━━ Study material ━━

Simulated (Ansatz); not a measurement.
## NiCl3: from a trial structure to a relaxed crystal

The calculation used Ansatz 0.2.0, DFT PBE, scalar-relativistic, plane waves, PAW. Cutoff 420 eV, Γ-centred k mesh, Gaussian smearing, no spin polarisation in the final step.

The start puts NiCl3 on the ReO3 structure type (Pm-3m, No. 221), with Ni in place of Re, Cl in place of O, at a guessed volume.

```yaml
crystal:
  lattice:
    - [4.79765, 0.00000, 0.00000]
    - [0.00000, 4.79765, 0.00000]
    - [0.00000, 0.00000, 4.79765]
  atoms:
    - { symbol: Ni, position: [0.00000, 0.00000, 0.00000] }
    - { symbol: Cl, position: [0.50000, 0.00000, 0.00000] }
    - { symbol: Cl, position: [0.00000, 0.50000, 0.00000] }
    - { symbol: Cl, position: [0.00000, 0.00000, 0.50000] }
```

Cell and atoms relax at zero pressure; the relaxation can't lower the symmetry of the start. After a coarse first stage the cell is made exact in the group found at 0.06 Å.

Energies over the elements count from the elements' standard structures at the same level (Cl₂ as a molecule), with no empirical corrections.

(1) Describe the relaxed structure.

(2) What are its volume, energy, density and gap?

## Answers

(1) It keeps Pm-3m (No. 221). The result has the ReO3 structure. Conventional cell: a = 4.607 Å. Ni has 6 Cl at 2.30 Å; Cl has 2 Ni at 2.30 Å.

━━━

Work instruction: Each entry above must be printed exactly as written.

Problem solution:
Simulated (Ansatz); not a measurement.
## NiCl3: from a trial structure to a relaxed crystal

The calculation used Ansatz 0.2.0, DFT PBE, scalar-relativistic, plane waves, PAW. Cutoff 420 eV, Γ-centred k mesh, Gaussian smearing, no spin polarisation in the final step.

The start puts NiCl3 on the ReO3 structure type (Pm-3m, No. 221), with Ni in place of Re, Cl in place of O, at a guessed volume.

```yaml
crystal:
  lattice:
    - [4.79765, 0.00000, 0.00000]
    - [0.00000, 4.79765, 0.00000]
    - [0.00000, 0.00000, 4.79765]
  atoms:
    - { symbol: Ni, position: [0.00000, 0.00000, 0.00000] }
    - { symbol: Cl, position: [0.50000, 0.00000, 0.00000] }
    - { symbol: Cl, position: [0.00000, 0.50000, 0.00000] }
    - { symbol: Cl, position: [0.00000, 0.00000, 0.50000] }
```

Cell and atoms relax at zero pressure; the relaxation can't lower the symmetry of the start. After a coarse first stage the cell is made exact in the group found at 0.06 Å.

Energies over the elements count from the elements' standard structures at the same level (Cl₂ as a molecule), with no empirical corrections.

(1) Describe the relaxed structure.

(2) What are its volume, energy, density and gap?

## Answers

(1) It keeps Pm-3m (No. 221). The result has the ReO3 structure. Conventional cell: a = 4.607 Å. Ni has 6 Cl at 2.30 Å; Cl has 2 Ni at 2.30 Å.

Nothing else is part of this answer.